Each of the entries below should be written out exactly as it reads.

━━━━━━━━━━

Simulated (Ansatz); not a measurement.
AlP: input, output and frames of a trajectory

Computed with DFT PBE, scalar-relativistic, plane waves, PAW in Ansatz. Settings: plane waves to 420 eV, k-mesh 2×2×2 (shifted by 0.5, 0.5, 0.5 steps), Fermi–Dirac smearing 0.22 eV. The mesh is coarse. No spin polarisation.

━━━━━━━━━━

__TASK ANSWER__
Simulated (Ansatz); not a measurement.
AlP: input, output and frames of a trajectory

Computed with DFT PBE, scalar-relativistic, plane waves, PAW in Ansatz. Settings: plane waves to 420 eV, k-mesh 2×2×2 (shifted by 0.5, 0.5, 0.5 steps), Fermi–Dirac smearing 0.22 eV. The mesh is coarse. No spin polarisation.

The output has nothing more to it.